Assigned task
Exact copies of all the records below should be returned.

Records shown Start Marker

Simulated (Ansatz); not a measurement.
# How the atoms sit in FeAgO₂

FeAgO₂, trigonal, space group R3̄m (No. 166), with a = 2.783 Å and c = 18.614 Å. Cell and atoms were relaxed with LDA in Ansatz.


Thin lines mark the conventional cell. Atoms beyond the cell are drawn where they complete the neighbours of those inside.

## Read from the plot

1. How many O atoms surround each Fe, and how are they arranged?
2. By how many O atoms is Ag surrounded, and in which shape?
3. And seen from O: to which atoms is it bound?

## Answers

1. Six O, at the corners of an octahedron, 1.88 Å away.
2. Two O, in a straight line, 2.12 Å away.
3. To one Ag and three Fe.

Records shown End Marker

Your solution
Simulated (Ansatz); not a measurement.
# How the atoms sit in FeAgO₂

FeAgO₂, trigonal, space group R3̄m (No. 166), with a = 2.783 Å and c = 18.614 Å. Cell and atoms were relaxed with LDA in Ansatz.


Thin lines mark the conventional cell. Atoms beyond the cell are drawn where they complete the neighbours of those inside.

## Read from the plot

1. How many O atoms surround each Fe, and how are they arranged?
2. By how many O atoms is Ag surrounded, and in which shape?
3. And seen from O: to which atoms is it bound?

## Answers

1. Six O, at the corners of an octahedron, 1.88 Å away.
2. Two O, in a straight line, 2.12 Å away.
3. To one Ag and three Fe.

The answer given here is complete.